-*-
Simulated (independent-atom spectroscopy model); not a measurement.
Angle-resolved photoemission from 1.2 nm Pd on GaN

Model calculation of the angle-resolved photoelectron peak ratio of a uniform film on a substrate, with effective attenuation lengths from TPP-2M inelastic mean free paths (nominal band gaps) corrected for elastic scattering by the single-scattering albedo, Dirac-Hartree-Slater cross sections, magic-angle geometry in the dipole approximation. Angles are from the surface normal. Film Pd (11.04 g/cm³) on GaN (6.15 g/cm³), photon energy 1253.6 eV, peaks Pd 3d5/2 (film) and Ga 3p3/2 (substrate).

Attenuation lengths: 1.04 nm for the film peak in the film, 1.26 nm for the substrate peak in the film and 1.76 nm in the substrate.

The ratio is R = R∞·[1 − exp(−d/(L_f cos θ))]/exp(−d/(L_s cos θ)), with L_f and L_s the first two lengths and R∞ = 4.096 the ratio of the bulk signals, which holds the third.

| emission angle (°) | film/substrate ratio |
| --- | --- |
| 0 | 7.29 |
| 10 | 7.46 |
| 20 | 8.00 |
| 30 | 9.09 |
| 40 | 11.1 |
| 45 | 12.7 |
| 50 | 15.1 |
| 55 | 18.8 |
-*-

● Work instruction
Return every entry above with nothing altered.

● Answer box
Simulated (independent-atom spectroscopy model); not a measurement.
Angle-resolved photoemission from 1.2 nm Pd on GaN

Model calculation of the angle-resolved photoelectron peak ratio of a uniform film on a substrate, with effective attenuation lengths from TPP-2M inelastic mean free paths (nominal band gaps) corrected for elastic scattering by the single-scattering albedo, Dirac-Hartree-Slater cross sections, magic-angle geometry in the dipole approximation. Angles are from the surface normal. Film Pd (11.04 g/cm³) on GaN (6.15 g/cm³), photon energy 1253.6 eV, peaks Pd 3d5/2 (film) and Ga 3p3/2 (substrate).

Attenuation lengths: 1.04 nm for the film peak in the film, 1.26 nm for the substrate peak in the film and 1.76 nm in the substrate.

The ratio is R = R∞·[1 − exp(−d/(L_f cos θ))]/exp(−d/(L_s cos θ)), with L_f and L_s the first two lengths and R∞ = 4.096 the ratio of the bulk signals, which holds the third.

| emission angle (°) | film/substrate ratio |
| --- | --- |
| 0 | 7.29 |
| 10 | 7.46 |
| 20 | 8.00 |
| 30 | 9.09 |
| 40 | 11.1 |
| 45 | 12.7 |
| 50 | 15.1 |
| 55 | 18.8 |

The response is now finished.